WORK ITEM: Repeat every entry in full. Match each line exactly.

AVAILABLE DATA:
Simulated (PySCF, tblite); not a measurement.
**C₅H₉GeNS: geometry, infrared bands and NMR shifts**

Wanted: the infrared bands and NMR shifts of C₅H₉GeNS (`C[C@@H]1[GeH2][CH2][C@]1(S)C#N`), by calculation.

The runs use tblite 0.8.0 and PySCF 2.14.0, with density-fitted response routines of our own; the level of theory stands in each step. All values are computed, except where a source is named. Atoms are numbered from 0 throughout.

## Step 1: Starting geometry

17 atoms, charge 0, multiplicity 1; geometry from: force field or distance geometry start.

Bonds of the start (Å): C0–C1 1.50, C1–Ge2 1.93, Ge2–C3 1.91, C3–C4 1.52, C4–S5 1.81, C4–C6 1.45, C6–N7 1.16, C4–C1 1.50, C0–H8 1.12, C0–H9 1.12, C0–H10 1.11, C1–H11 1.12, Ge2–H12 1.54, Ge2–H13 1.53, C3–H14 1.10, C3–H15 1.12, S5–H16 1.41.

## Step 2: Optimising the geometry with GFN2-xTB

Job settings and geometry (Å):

EXERCISE SOLUTION:
Simulated (PySCF, tblite); not a measurement.
**C₅H₉GeNS: geometry, infrared bands and NMR shifts**

Wanted: the infrared bands and NMR shifts of C₅H₉GeNS (`C[C@@H]1[GeH2][CH2][C@]1(S)C#N`), by calculation.

The runs use tblite 0.8.0 and PySCF 2.14.0, with density-fitted response routines of our own; the level of theory stands in each step. All values are computed, except where a source is named. Atoms are numbered from 0 throughout.

## Step 1: Starting geometry

17 atoms, charge 0, multiplicity 1; geometry from: force field or distance geometry start.

Bonds of the start (Å): C0–C1 1.50, C1–Ge2 1.93, Ge2–C3 1.91, C3–C4 1.52, C4–S5 1.81, C4–C6 1.45, C6–N7 1.16, C4–C1 1.50, C0–H8 1.12, C0–H9 1.12, C0–H10 1.11, C1–H11 1.12, Ge2–H12 1.54, Ge2–H13 1.53, C3–H14 1.10, C3–H15 1.12, S5–H16 1.41.

## Step 2: Optimising the geometry with GFN2-xTB

Job settings and geometry (Å):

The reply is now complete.